(Available data Opens)
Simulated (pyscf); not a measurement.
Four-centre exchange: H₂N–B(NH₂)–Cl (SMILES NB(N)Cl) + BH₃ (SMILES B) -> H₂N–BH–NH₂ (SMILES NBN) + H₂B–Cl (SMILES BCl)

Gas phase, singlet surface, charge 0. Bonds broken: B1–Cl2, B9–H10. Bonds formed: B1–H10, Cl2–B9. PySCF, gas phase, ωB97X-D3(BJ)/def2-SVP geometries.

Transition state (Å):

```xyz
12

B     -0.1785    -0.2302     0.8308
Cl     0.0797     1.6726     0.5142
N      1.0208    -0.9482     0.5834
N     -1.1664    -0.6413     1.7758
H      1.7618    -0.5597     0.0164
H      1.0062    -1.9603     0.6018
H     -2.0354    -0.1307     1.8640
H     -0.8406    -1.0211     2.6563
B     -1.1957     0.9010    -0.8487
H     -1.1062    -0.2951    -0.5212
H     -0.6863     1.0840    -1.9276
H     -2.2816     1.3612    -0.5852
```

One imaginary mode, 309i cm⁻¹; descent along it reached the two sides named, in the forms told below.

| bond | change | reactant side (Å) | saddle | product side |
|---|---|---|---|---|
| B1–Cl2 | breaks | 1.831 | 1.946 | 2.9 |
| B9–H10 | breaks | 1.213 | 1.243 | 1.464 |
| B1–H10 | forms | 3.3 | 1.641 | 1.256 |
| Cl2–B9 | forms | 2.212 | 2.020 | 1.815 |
(Available data Closes)

**Work order:** Extract, word for word, each line of the listing above.

**Response area:**
Simulated (pyscf); not a measurement.
Four-centre exchange: H₂N–B(NH₂)–Cl (SMILES NB(N)Cl) + BH₃ (SMILES B) -> H₂N–BH–NH₂ (SMILES NBN) + H₂B–Cl (SMILES BCl)

Gas phase, singlet surface, charge 0. Bonds broken: B1–Cl2, B9–H10. Bonds formed: B1–H10, Cl2–B9. PySCF, gas phase, ωB97X-D3(BJ)/def2-SVP geometries.

Transition state (Å):

```xyz
12

B     -0.1785    -0.2302     0.8308
Cl     0.0797     1.6726     0.5142
N      1.0208    -0.9482     0.5834
N     -1.1664    -0.6413     1.7758
H      1.7618    -0.5597     0.0164
H      1.0062    -1.9603     0.6018
H     -2.0354    -0.1307     1.8640
H     -0.8406    -1.0211     2.6563
B     -1.1957     0.9010    -0.8487
H     -1.1062    -0.2951    -0.5212
H     -0.6863     1.0840    -1.9276
H     -2.2816     1.3612    -0.5852
```

One imaginary mode, 309i cm⁻¹; descent along it reached the two sides named, in the forms told below.

| bond | change | reactant side (Å) | saddle | product side |
|---|---|---|---|---|
| B1–Cl2 | breaks | 1.831 | 1.946 | 2.9 |
| B9–H10 | breaks | 1.213 | 1.243 | 1.464 |
| B1–H10 | forms | 3.3 | 1.641 | 1.256 |
| Cl2–B9 | forms | 2.212 | 2.020 | 1.815 |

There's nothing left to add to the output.